• [DATASET EXCERPTS]
◆ ◆ ◆ ◆
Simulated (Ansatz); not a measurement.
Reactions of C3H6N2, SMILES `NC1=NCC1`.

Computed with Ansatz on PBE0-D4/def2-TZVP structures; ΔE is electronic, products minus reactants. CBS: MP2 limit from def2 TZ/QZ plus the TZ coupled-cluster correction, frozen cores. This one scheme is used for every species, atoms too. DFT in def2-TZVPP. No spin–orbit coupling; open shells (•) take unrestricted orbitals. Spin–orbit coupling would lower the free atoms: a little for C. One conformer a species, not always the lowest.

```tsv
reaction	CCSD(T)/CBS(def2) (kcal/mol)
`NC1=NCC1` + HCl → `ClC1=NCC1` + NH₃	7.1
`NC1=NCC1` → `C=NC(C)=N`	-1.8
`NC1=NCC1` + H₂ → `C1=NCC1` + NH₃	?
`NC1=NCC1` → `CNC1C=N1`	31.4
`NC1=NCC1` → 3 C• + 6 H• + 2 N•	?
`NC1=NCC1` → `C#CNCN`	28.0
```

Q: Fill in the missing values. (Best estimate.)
◆ ◆ ◆ ◆

• [ASSIGNED TASK] Up to and including the line with "Reactions of C3H6N2, SMILES", reproduce the material above exactly as it appears, starting from its first line.

• [RESPONSE BOX]
Simulated (Ansatz); not a measurement.
Reactions of C3H6N2, SMILES `NC1=NCC1`.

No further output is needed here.